Start of Provided material

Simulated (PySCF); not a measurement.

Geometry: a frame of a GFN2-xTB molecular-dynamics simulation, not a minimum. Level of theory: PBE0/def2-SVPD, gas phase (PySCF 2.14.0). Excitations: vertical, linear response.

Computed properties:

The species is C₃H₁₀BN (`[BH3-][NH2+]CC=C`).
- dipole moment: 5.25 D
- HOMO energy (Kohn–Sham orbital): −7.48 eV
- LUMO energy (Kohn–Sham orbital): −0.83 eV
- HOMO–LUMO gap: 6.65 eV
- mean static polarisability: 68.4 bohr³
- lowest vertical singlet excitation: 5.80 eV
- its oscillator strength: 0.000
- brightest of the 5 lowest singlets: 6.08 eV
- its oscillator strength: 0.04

End of Provided material

Assigned task: Given the records above, restate word for word only the lines starting at the one with "- LUMO energy (Kohn–Sham orbital): −0.83 eV" and ending at the one with "- brightest of the 5 lowest singlets: 6.08 eV".

Worked solution:
- LUMO energy (Kohn–Sham orbital): −0.83 eV
- HOMO–LUMO gap: 6.65 eV
- mean static polarisability: 68.4 bohr³
- lowest vertical singlet excitation: 5.80 eV
- its oscillator strength: 0.000
- brightest of the 5 lowest singlets: 6.08 eV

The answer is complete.